* **STUDY MATERIAL**:
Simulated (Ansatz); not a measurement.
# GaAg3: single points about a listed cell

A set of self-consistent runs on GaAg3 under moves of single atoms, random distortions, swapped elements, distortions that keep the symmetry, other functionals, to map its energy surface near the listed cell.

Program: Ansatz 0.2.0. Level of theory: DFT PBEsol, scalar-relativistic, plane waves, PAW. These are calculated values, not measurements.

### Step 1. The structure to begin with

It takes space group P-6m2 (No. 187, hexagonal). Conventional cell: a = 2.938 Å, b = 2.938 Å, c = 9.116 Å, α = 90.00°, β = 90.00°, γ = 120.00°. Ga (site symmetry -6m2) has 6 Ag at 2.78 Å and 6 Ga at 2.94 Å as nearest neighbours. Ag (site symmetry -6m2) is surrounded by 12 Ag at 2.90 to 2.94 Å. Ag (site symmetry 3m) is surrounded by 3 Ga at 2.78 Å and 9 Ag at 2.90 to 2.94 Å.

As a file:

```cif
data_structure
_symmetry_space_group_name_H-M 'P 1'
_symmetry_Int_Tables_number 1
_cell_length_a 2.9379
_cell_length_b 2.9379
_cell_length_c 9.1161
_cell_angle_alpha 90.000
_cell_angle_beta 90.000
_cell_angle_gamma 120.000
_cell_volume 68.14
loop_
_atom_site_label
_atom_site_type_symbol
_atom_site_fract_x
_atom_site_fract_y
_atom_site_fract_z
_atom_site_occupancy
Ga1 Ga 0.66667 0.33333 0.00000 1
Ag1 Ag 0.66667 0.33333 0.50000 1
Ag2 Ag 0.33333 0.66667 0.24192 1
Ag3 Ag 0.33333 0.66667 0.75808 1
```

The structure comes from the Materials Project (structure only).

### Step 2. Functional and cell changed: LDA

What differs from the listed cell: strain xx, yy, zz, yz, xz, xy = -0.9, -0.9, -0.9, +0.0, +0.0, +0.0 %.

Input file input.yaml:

* **WORK INSTRUCTION**: Print, from the entries above, the line with "# GaAg3: single points about a listed cell", the line with "What differs from" and all lines between them, exactly and with nothing else.

* **TASK OUTPUT**:
# GaAg3: single points about a listed cell

A set of self-consistent runs on GaAg3 under moves of single atoms, random distortions, swapped elements, distortions that keep the symmetry, other functionals, to map its energy surface near the listed cell.

Program: Ansatz 0.2.0. Level of theory: DFT PBEsol, scalar-relativistic, plane waves, PAW. These are calculated values, not measurements.

### Step 1. The structure to begin with

It takes space group P-6m2 (No. 187, hexagonal). Conventional cell: a = 2.938 Å, b = 2.938 Å, c = 9.116 Å, α = 90.00°, β = 90.00°, γ = 120.00°. Ga (site symmetry -6m2) has 6 Ag at 2.78 Å and 6 Ga at 2.94 Å as nearest neighbours. Ag (site symmetry -6m2) is surrounded by 12 Ag at 2.90 to 2.94 Å. Ag (site symmetry 3m) is surrounded by 3 Ga at 2.78 Å and 9 Ag at 2.90 to 2.94 Å.

As a file:

```cif
data_structure
_symmetry_space_group_name_H-M 'P 1'
_symmetry_Int_Tables_number 1
_cell_length_a 2.9379
_cell_length_b 2.9379
_cell_length_c 9.1161
_cell_angle_alpha 90.000
_cell_angle_beta 90.000
_cell_angle_gamma 120.000
_cell_volume 68.14
loop_
_atom_site_label
_atom_site_type_symbol
_atom_site_fract_x
_atom_site_fract_y
_atom_site_fract_z
_atom_site_occupancy
Ga1 Ga 0.66667 0.33333 0.00000 1
Ag1 Ag 0.66667 0.33333 0.50000 1
Ag2 Ag 0.33333 0.66667 0.24192 1
Ag3 Ag 0.33333 0.66667 0.75808 1
```

The structure comes from the Materials Project (structure only).

### Step 2. Functional and cell changed: LDA

What differs from the listed cell: strain xx, yy, zz, yz, xz, xy = -0.9, -0.9, -0.9, +0.0, +0.0, +0.0 %.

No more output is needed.